* [LISTED RECORDS]:
════════════════
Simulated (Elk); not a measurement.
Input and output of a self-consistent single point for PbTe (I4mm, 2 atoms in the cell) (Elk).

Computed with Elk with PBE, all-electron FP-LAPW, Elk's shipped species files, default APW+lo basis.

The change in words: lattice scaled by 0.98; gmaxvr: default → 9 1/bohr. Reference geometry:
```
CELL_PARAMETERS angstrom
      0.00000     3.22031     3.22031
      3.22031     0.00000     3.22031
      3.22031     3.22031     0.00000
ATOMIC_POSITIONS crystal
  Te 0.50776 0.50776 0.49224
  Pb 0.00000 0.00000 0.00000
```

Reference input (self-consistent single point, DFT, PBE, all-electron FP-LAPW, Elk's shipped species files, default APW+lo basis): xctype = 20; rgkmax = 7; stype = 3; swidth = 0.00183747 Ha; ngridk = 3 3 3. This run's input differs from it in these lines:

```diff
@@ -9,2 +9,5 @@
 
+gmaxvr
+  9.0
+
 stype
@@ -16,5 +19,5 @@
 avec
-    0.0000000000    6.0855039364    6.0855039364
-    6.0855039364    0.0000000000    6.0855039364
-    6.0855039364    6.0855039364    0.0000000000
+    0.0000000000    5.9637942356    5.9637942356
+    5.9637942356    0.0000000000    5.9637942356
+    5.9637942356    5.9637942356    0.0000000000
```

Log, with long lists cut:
════════════════

* [TASK ITEM]: Return the opening line of the data and every line after it through the line containing "Computed with Elk", please, exactly as written and with nothing added.

* [EXERCISE SOLUTION]:
Simulated (Elk); not a measurement.
Input and output of a self-consistent single point for PbTe (I4mm, 2 atoms in the cell) (Elk).

Computed with Elk with PBE, all-electron FP-LAPW, Elk's shipped species files, default APW+lo basis.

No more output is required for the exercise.